Task item:
Copy the lines below verbatim. Begin with the first and end with the line containing "Wanted: the infrared".

Material shown:
=======

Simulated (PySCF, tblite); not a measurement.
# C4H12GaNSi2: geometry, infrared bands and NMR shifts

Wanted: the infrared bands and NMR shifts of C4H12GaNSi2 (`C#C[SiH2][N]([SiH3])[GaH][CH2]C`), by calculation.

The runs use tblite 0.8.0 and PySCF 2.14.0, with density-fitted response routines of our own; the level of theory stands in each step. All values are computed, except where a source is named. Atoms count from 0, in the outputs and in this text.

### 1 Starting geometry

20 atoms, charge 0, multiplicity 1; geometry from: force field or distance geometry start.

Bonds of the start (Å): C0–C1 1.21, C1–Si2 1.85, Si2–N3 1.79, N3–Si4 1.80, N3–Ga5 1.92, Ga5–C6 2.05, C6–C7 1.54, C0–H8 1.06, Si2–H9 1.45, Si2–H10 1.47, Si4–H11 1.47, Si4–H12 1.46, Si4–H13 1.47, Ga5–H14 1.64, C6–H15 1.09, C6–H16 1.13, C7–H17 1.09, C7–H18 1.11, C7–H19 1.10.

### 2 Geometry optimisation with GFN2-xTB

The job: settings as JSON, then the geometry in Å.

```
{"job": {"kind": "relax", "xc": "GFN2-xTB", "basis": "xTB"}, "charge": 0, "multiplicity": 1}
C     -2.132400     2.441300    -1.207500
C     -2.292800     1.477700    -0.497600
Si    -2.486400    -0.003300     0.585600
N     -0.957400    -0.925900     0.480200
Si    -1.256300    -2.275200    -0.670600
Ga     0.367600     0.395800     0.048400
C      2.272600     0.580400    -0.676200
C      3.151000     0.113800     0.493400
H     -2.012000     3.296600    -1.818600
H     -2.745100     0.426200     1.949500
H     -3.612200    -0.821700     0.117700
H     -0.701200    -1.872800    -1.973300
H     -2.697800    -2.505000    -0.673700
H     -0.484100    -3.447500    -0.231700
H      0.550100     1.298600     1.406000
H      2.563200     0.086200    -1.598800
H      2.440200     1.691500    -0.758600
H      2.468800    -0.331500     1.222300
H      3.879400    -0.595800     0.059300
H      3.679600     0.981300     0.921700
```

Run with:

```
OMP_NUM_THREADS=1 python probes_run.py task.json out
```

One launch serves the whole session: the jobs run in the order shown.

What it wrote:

=======

Your solution:
Simulated (PySCF, tblite); not a measurement.
# C4H12GaNSi2: geometry, infrared bands and NMR shifts

Wanted: the infrared bands and NMR shifts of C4H12GaNSi2 (`C#C[SiH2][N]([SiH3])[GaH][CH2]C`), by calculation.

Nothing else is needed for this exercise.